BEGIN

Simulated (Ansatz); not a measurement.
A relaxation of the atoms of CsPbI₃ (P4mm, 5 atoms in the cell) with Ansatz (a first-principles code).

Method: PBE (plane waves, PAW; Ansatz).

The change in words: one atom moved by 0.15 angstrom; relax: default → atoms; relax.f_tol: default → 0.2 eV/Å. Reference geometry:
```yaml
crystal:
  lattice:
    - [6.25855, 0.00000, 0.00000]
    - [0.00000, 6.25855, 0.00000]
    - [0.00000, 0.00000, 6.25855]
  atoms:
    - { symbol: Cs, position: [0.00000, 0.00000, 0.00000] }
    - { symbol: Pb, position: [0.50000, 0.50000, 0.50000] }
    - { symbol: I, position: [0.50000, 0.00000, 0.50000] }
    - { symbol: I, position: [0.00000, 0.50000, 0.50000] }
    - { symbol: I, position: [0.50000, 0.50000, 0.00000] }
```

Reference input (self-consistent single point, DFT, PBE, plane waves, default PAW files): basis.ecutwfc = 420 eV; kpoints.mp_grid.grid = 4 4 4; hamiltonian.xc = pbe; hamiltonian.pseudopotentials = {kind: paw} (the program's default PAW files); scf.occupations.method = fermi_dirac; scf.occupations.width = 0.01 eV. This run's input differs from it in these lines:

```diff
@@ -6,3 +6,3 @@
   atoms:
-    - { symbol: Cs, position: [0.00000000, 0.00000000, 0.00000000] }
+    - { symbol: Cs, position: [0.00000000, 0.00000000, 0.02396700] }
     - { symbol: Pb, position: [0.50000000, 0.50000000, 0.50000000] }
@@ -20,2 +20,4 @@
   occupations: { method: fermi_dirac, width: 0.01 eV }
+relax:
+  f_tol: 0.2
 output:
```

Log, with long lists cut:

END

→ **ASSIGNED TASK**
What do the lines of the material read, from the first through the line with "Method: PBE (plane waves, PAW; Ansatz)."? Transcribe them exactly and stop there.

→ **TASK RESULT**
Simulated (Ansatz); not a measurement.
A relaxation of the atoms of CsPbI₃ (P4mm, 5 atoms in the cell) with Ansatz (a first-principles code).

Method: PBE (plane waves, PAW; Ansatz).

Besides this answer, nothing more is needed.